[Dataset]:
● ● ● ● ●

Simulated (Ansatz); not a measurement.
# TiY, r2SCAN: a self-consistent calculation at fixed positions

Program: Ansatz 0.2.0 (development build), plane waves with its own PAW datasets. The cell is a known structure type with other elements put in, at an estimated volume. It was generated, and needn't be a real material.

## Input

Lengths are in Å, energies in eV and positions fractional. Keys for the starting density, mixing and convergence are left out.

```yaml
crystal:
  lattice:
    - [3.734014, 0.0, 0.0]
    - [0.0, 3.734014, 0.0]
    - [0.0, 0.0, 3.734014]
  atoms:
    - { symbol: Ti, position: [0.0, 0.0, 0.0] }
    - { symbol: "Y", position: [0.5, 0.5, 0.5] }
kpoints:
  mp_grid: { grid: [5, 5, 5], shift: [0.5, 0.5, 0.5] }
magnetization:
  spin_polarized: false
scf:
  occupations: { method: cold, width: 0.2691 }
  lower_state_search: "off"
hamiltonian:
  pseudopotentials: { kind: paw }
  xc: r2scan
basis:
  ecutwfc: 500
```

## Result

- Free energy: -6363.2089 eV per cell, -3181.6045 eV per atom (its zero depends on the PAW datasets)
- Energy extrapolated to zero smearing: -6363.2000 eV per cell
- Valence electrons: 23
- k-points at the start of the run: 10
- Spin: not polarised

● ● ● ● ●

[Activity]: What is needed is an exact copy of the lines above, from the one containing "- Free energy: -6363.2089" through the one containing "- k-points at the start of the run: 10", with nothing added.

[Problem solution]:
- Free energy: -6363.2089 eV per cell, -3181.6045 eV per atom (its zero depends on the PAW datasets)
- Energy extrapolated to zero smearing: -6363.2000 eV per cell
- Valence electrons: 23
- k-points at the start of the run: 10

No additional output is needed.